WORK INSTRUCTION
Lift out, unaltered, the lines of the material below between the line holding "- Energy extrapolated" and the line holding "1 | 12.37 |", counting both.

PROVIDED RECORDS

--

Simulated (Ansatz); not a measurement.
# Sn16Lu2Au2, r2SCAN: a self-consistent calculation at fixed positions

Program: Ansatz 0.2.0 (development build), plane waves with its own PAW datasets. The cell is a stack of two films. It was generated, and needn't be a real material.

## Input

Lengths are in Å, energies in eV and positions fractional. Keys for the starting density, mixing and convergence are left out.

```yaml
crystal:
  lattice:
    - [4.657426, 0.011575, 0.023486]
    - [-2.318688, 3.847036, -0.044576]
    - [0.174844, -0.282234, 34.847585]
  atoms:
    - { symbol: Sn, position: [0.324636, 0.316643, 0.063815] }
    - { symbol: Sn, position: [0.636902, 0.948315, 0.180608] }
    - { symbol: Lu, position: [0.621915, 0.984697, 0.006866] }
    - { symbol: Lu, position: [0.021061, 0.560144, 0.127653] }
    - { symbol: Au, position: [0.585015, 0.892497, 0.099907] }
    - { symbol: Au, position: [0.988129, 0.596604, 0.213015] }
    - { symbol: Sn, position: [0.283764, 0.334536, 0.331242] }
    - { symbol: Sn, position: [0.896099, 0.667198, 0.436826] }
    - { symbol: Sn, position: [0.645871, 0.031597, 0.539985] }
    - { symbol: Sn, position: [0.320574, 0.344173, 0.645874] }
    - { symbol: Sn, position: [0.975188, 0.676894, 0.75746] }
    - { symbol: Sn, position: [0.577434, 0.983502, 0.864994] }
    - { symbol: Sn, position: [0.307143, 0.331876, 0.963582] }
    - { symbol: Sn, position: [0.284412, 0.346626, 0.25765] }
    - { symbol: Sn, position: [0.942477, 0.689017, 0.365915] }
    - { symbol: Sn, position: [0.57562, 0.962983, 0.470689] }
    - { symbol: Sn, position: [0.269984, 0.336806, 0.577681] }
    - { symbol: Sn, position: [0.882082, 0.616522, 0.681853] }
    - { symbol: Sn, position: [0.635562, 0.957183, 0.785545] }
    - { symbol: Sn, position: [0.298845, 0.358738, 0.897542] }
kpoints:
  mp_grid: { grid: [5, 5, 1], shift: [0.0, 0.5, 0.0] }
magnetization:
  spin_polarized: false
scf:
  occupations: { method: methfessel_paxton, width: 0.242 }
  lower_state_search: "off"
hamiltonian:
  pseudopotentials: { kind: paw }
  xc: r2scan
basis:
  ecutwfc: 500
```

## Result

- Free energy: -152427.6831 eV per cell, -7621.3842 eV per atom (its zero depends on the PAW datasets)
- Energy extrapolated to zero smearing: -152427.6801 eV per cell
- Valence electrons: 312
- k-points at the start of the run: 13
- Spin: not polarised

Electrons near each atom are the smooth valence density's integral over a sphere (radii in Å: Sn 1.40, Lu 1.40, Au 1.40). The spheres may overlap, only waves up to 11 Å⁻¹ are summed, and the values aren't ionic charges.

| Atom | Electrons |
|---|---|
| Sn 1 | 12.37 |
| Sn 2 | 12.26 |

--

TASK RESPONSE
- Energy extrapolated to zero smearing: -152427.6801 eV per cell
- Valence electrons: 312
- k-points at the start of the run: 13
- Spin: not polarised

Electrons near each atom are the smooth valence density's integral over a sphere (radii in Å: Sn 1.40, Lu 1.40, Au 1.40). The spheres may overlap, only waves up to 11 Å⁻¹ are summed, and the values aren't ionic charges.

| Atom | Electrons |
|---|---|
| Sn 1 | 12.37 |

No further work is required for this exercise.